▸ **Required action**
Can you print every record below exactly as written?

========

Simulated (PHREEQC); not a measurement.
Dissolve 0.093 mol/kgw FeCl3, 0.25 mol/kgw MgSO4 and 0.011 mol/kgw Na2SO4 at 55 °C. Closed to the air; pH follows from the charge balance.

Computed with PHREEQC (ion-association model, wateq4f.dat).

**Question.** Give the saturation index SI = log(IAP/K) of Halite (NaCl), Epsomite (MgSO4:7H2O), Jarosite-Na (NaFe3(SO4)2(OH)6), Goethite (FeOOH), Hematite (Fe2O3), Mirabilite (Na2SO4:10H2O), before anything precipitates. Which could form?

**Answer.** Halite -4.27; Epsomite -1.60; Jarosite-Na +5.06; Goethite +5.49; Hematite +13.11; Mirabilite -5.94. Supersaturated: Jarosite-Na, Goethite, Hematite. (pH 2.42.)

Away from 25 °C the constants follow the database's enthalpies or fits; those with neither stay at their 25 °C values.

========

▸ **Task answer**
Simulated (PHREEQC); not a measurement.
Dissolve 0.093 mol/kgw FeCl3, 0.25 mol/kgw MgSO4 and 0.011 mol/kgw Na2SO4 at 55 °C. Closed to the air; pH follows from the charge balance.

Computed with PHREEQC (ion-association model, wateq4f.dat).

**Question.** Give the saturation index SI = log(IAP/K) of Halite (NaCl), Epsomite (MgSO4:7H2O), Jarosite-Na (NaFe3(SO4)2(OH)6), Goethite (FeOOH), Hematite (Fe2O3), Mirabilite (Na2SO4:10H2O), before anything precipitates. Which could form?

**Answer.** Halite -4.27; Epsomite -1.60; Jarosite-Na +5.06; Goethite +5.49; Hematite +13.11; Mirabilite -5.94. Supersaturated: Jarosite-Na, Goethite, Hematite. (pH 2.42.)

Away from 25 °C the constants follow the database's enthalpies or fits; those with neither stay at their 25 °C values.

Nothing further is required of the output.